• • • •

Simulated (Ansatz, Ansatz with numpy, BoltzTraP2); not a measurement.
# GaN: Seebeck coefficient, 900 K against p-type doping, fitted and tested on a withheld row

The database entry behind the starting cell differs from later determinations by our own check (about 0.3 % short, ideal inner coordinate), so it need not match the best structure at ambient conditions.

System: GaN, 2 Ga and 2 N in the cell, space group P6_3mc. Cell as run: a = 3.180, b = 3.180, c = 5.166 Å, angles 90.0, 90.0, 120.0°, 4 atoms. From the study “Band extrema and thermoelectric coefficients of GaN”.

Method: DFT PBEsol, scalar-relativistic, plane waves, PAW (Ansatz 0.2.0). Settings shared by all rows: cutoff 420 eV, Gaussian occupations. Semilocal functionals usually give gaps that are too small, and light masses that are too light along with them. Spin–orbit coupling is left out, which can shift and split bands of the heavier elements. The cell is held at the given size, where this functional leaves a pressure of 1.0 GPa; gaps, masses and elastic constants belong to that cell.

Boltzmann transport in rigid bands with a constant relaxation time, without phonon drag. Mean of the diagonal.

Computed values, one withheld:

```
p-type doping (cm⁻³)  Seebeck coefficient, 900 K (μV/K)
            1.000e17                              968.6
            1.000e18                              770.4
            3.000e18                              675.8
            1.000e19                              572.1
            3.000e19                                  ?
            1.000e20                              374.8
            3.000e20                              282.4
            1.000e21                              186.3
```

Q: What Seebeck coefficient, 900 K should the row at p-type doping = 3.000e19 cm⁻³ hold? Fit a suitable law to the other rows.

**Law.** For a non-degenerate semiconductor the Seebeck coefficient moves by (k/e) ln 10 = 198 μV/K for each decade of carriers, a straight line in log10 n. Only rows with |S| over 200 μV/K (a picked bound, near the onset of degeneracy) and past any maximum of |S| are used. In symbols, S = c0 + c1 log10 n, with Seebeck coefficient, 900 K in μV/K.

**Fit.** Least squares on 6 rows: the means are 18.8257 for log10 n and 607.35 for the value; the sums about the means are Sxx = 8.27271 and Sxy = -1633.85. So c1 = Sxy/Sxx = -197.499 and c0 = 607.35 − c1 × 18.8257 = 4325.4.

• • • •

▶ _WORK REQUEST_: Restate word for word the entries above, starting at the line with "Boltzmann transport in" and ending at the line with "900 K in μV/K.", inclusive, and no others.

▶ _EXERCISE ANSWER_:
Boltzmann transport in rigid bands with a constant relaxation time, without phonon drag. Mean of the diagonal.

Computed values, one withheld:

```
p-type doping (cm⁻³)  Seebeck coefficient, 900 K (μV/K)
            1.000e17                              968.6
            1.000e18                              770.4
            3.000e18                              675.8
            1.000e19                              572.1
            3.000e19                                  ?
            1.000e20                              374.8
            3.000e20                              282.4
            1.000e21                              186.3
```

Q: What Seebeck coefficient, 900 K should the row at p-type doping = 3.000e19 cm⁻³ hold? Fit a suitable law to the other rows.

**Law.** For a non-degenerate semiconductor the Seebeck coefficient moves by (k/e) ln 10 = 198 μV/K for each decade of carriers, a straight line in log10 n. Only rows with |S| over 200 μV/K (a picked bound, near the onset of degeneracy) and past any maximum of |S| are used. In symbols, S = c0 + c1 log10 n, with Seebeck coefficient, 900 K in μV/K.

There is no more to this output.